» **SUPPLIED RECORDS**
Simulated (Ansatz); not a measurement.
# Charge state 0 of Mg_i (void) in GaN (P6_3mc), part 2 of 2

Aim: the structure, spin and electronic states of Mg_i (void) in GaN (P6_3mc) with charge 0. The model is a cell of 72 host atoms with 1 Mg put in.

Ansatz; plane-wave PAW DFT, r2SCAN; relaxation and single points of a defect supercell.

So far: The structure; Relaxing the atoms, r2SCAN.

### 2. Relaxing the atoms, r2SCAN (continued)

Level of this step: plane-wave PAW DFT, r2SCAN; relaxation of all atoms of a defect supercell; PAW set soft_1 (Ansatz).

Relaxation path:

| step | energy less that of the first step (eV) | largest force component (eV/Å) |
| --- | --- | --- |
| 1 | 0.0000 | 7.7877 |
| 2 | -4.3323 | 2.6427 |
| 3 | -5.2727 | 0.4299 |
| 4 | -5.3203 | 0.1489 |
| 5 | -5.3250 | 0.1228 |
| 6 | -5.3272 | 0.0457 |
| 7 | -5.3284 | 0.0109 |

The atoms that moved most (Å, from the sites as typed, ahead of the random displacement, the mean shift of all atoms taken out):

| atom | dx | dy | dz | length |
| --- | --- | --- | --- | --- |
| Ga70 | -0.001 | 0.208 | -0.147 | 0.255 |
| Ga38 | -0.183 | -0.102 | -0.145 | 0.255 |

» **ACTIVITY**
Transcribe only, please, the lines from the first line of the records through the line with "-0.147 | 0.255 |". Both of those lines are included.

» **ANSWER BOX**
Simulated (Ansatz); not a measurement.
# Charge state 0 of Mg_i (void) in GaN (P6_3mc), part 2 of 2

Aim: the structure, spin and electronic states of Mg_i (void) in GaN (P6_3mc) with charge 0. The model is a cell of 72 host atoms with 1 Mg put in.

Ansatz; plane-wave PAW DFT, r2SCAN; relaxation and single points of a defect supercell.

So far: The structure; Relaxing the atoms, r2SCAN.

### 2. Relaxing the atoms, r2SCAN (continued)

Level of this step: plane-wave PAW DFT, r2SCAN; relaxation of all atoms of a defect supercell; PAW set soft_1 (Ansatz).

Relaxation path:

| step | energy less that of the first step (eV) | largest force component (eV/Å) |
| --- | --- | --- |
| 1 | 0.0000 | 7.7877 |
| 2 | -4.3323 | 2.6427 |
| 3 | -5.2727 | 0.4299 |
| 4 | -5.3203 | 0.1489 |
| 5 | -5.3250 | 0.1228 |
| 6 | -5.3272 | 0.0457 |
| 7 | -5.3284 | 0.0109 |

The atoms that moved most (Å, from the sites as typed, ahead of the random displacement, the mean shift of all atoms taken out):

| atom | dx | dy | dz | length |
| --- | --- | --- | --- | --- |
| Ga70 | -0.001 | 0.208 | -0.147 | 0.255 |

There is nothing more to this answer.